▶ [DATA SUPPLIED]
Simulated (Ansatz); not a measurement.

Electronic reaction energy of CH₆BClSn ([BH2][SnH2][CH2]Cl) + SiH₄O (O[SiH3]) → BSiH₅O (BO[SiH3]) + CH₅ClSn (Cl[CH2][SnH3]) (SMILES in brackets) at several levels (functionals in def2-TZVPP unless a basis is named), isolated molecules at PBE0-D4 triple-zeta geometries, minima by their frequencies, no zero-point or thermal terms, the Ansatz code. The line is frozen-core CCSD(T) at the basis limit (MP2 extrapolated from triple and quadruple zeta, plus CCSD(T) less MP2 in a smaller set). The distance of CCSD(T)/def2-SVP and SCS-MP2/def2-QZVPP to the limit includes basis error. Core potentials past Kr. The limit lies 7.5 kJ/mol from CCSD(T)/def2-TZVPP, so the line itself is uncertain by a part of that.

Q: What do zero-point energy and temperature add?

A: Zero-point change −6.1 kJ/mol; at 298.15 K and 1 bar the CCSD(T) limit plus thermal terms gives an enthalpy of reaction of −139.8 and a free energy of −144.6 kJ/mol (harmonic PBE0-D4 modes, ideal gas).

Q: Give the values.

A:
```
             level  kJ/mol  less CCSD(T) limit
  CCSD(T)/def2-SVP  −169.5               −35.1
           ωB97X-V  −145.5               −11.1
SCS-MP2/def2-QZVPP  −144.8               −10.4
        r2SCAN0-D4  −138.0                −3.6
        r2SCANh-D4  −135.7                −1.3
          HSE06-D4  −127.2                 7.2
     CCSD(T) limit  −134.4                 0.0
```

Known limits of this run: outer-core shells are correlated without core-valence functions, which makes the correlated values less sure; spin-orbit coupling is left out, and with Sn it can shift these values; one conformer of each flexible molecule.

▶ [WORK ORDER] Set down the lines of the records exactly, from the first one through the line containing "Q: What do zero-point", and add nothing else.

▶ [EXERCISE OUTPUT]
Simulated (Ansatz); not a measurement.

Electronic reaction energy of CH₆BClSn ([BH2][SnH2][CH2]Cl) + SiH₄O (O[SiH3]) → BSiH₅O (BO[SiH3]) + CH₅ClSn (Cl[CH2][SnH3]) (SMILES in brackets) at several levels (functionals in def2-TZVPP unless a basis is named), isolated molecules at PBE0-D4 triple-zeta geometries, minima by their frequencies, no zero-point or thermal terms, the Ansatz code. The line is frozen-core CCSD(T) at the basis limit (MP2 extrapolated from triple and quadruple zeta, plus CCSD(T) less MP2 in a smaller set). The distance of CCSD(T)/def2-SVP and SCS-MP2/def2-QZVPP to the limit includes basis error. Core potentials past Kr. The limit lies 7.5 kJ/mol from CCSD(T)/def2-TZVPP, so the line itself is uncertain by a part of that.

Q: What do zero-point energy and temperature add?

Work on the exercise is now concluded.